★ ★ ★ ★ ★ ★ ★
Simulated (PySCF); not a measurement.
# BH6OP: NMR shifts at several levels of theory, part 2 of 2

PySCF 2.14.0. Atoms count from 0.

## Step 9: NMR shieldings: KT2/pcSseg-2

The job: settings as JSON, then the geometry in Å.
★ ★ ★ ★ ★ ★ ★

WORK ORDER:
Repeat the material above precisely.

WRITTEN SOLUTION:
Simulated (PySCF); not a measurement.
# BH6OP: NMR shifts at several levels of theory, part 2 of 2

PySCF 2.14.0. Atoms count from 0.

## Step 9: NMR shieldings: KT2/pcSseg-2

The job: settings as JSON, then the geometry in Å.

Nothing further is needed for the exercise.